Information given:
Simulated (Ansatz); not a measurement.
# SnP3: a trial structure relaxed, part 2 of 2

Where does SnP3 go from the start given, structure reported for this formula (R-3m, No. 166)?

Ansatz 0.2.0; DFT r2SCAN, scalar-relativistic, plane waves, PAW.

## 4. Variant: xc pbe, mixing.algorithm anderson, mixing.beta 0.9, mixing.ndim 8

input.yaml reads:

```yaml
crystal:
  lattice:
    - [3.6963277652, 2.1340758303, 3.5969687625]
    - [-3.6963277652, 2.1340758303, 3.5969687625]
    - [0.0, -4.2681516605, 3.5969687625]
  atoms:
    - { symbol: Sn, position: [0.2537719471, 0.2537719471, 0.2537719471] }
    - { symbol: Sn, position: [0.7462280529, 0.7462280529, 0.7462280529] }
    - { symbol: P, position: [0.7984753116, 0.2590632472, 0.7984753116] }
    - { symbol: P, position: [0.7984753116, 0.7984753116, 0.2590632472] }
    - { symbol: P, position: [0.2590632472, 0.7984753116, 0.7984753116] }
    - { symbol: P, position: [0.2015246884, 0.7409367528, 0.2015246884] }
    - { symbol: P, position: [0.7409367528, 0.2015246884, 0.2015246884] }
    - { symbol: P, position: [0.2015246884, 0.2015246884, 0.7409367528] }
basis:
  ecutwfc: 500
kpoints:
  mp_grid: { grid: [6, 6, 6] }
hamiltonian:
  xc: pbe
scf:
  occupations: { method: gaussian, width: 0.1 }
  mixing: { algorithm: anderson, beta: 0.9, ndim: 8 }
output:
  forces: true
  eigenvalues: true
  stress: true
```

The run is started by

Exercise:
Type out all of the material again, word for word.

Response:
Simulated (Ansatz); not a measurement.
# SnP3: a trial structure relaxed, part 2 of 2

Where does SnP3 go from the start given, structure reported for this formula (R-3m, No. 166)?

Ansatz 0.2.0; DFT r2SCAN, scalar-relativistic, plane waves, PAW.

## 4. Variant: xc pbe, mixing.algorithm anderson, mixing.beta 0.9, mixing.ndim 8

input.yaml reads:

```yaml
crystal:
  lattice:
    - [3.6963277652, 2.1340758303, 3.5969687625]
    - [-3.6963277652, 2.1340758303, 3.5969687625]
    - [0.0, -4.2681516605, 3.5969687625]
  atoms:
    - { symbol: Sn, position: [0.2537719471, 0.2537719471, 0.2537719471] }
    - { symbol: Sn, position: [0.7462280529, 0.7462280529, 0.7462280529] }
    - { symbol: P, position: [0.7984753116, 0.2590632472, 0.7984753116] }
    - { symbol: P, position: [0.7984753116, 0.7984753116, 0.2590632472] }
    - { symbol: P, position: [0.2590632472, 0.7984753116, 0.7984753116] }
    - { symbol: P, position: [0.2015246884, 0.7409367528, 0.2015246884] }
    - { symbol: P, position: [0.7409367528, 0.2015246884, 0.2015246884] }
    - { symbol: P, position: [0.2015246884, 0.2015246884, 0.7409367528] }
basis:
  ecutwfc: 500
kpoints:
  mp_grid: { grid: [6, 6, 6] }
hamiltonian:
  xc: pbe
scf:
  occupations: { method: gaussian, width: 0.1 }
  mixing: { algorithm: anderson, beta: 0.9, ndim: 8 }
output:
  forces: true
  eigenvalues: true
  stress: true
```

The run is started by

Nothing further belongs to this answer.